--- START ---
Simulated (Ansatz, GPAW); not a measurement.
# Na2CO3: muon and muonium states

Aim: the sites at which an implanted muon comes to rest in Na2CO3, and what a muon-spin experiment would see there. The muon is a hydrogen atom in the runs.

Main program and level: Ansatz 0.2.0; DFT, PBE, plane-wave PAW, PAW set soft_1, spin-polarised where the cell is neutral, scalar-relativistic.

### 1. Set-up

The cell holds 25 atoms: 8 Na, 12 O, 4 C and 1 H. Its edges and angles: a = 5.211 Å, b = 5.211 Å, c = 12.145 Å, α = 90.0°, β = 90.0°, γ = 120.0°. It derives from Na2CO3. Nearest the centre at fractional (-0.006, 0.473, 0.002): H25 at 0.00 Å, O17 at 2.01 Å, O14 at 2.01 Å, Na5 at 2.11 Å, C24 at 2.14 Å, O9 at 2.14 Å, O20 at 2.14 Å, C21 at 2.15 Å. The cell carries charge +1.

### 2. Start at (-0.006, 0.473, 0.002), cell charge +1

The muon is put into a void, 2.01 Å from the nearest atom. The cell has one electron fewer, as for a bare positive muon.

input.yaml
--- END ---

● **REQUIREMENT**: Please quote the records above exactly, without skipping a line.

● **RESPONSE**:
Simulated (Ansatz, GPAW); not a measurement.
# Na2CO3: muon and muonium states

Aim: the sites at which an implanted muon comes to rest in Na2CO3, and what a muon-spin experiment would see there. The muon is a hydrogen atom in the runs.

Main program and level: Ansatz 0.2.0; DFT, PBE, plane-wave PAW, PAW set soft_1, spin-polarised where the cell is neutral, scalar-relativistic.

### 1. Set-up

The cell holds 25 atoms: 8 Na, 12 O, 4 C and 1 H. Its edges and angles: a = 5.211 Å, b = 5.211 Å, c = 12.145 Å, α = 90.0°, β = 90.0°, γ = 120.0°. It derives from Na2CO3. Nearest the centre at fractional (-0.006, 0.473, 0.002): H25 at 0.00 Å, O17 at 2.01 Å, O14 at 2.01 Å, Na5 at 2.11 Å, C24 at 2.14 Å, O9 at 2.14 Å, O20 at 2.14 Å, C21 at 2.15 Å. The cell carries charge +1.

### 2. Start at (-0.006, 0.473, 0.002), cell charge +1

The muon is put into a void, 2.01 Å from the nearest atom. The cell has one electron fewer, as for a bare positive muon.

input.yaml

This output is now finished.